[EXCERPTED RECORDS — start]
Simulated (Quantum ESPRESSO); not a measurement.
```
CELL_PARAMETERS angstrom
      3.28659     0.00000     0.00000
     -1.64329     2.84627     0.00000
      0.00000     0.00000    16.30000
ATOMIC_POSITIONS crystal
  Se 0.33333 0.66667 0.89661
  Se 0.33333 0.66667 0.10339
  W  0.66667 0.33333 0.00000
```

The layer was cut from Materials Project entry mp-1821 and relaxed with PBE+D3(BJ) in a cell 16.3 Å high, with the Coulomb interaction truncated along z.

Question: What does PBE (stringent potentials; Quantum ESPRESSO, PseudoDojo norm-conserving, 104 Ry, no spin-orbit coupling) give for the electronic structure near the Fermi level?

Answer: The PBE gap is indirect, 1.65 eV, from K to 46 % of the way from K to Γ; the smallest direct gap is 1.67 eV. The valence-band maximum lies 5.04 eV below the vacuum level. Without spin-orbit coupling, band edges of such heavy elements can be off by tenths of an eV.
[EXCERPTED RECORDS — finish]

ACTIVITY — With the line holding "The layer was" as the first and the line holding "Question: What does" as the last, please transcribe exactly the lines of the material above in that range and nothing else.

REPLY —
The layer was cut from Materials Project entry mp-1821 and relaxed with PBE+D3(BJ) in a cell 16.3 Å high, with the Coulomb interaction truncated along z.

Question: What does PBE (stringent potentials; Quantum ESPRESSO, PseudoDojo norm-conserving, 104 Ry, no spin-orbit coupling) give for the electronic structure near the Fermi level?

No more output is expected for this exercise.